> _ASSIGNMENT_
Give the records again in full, exactly as they are.

> _DATASET EXTRACT_
++++

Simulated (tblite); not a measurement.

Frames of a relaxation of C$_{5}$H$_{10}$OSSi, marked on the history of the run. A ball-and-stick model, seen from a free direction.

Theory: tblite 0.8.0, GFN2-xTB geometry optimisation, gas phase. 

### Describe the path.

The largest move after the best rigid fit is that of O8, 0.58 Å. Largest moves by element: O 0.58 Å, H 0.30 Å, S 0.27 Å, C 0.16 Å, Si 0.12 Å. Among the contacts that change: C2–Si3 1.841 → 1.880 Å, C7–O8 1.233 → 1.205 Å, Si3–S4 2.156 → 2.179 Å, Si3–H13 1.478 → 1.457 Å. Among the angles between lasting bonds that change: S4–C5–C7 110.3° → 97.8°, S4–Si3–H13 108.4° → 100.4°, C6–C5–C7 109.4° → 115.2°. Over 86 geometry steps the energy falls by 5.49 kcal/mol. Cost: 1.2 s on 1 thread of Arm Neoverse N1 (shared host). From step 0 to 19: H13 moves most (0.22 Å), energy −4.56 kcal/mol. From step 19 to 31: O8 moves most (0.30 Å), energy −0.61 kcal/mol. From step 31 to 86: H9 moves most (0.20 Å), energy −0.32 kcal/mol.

++++

> _EXPECTED ANSWER_
Simulated (tblite); not a measurement.

Frames of a relaxation of C$_{5}$H$_{10}$OSSi, marked on the history of the run. A ball-and-stick model, seen from a free direction.

Theory: tblite 0.8.0, GFN2-xTB geometry optimisation, gas phase. 

### Describe the path.

The largest move after the best rigid fit is that of O8, 0.58 Å. Largest moves by element: O 0.58 Å, H 0.30 Å, S 0.27 Å, C 0.16 Å, Si 0.12 Å. Among the contacts that change: C2–Si3 1.841 → 1.880 Å, C7–O8 1.233 → 1.205 Å, Si3–S4 2.156 → 2.179 Å, Si3–H13 1.478 → 1.457 Å. Among the angles between lasting bonds that change: S4–C5–C7 110.3° → 97.8°, S4–Si3–H13 108.4° → 100.4°, C6–C5–C7 109.4° → 115.2°. Over 86 geometry steps the energy falls by 5.49 kcal/mol. Cost: 1.2 s on 1 thread of Arm Neoverse N1 (shared host). From step 0 to 19: H13 moves most (0.22 Å), energy −4.56 kcal/mol. From step 19 to 31: O8 moves most (0.30 Å), energy −0.61 kcal/mol. From step 31 to 86: H9 moves most (0.20 Å), energy −0.32 kcal/mol.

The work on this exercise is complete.